Every line in the listing below from the one with "The cell comes" through the one with "On this cell: pressure" is to be reproduced exactly, both ends included; leave out the rest.

---------- RECORD EXTRACTS
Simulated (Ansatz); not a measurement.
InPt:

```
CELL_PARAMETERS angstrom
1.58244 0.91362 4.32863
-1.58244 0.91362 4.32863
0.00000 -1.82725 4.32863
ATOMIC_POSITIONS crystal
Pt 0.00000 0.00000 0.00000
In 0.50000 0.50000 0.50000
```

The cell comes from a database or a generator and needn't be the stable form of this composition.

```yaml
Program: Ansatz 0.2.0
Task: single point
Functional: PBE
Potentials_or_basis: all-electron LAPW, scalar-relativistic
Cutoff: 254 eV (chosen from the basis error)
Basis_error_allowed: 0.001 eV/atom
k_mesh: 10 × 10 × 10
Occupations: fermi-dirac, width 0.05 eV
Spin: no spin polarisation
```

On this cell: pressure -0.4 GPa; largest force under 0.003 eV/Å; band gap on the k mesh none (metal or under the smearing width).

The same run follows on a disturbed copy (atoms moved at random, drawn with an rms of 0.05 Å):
--------------------

TASK SOLUTION |
The cell comes from a database or a generator and needn't be the stable form of this composition.

```yaml
Program: Ansatz 0.2.0
Task: single point
Functional: PBE
Potentials_or_basis: all-electron LAPW, scalar-relativistic
Cutoff: 254 eV (chosen from the basis error)
Basis_error_allowed: 0.001 eV/atom
k_mesh: 10 × 10 × 10
Occupations: fermi-dirac, width 0.05 eV
Spin: no spin polarisation
```

On this cell: pressure -0.4 GPa; largest force under 0.003 eV/Å; band gap on the k mesh none (metal or under the smearing width).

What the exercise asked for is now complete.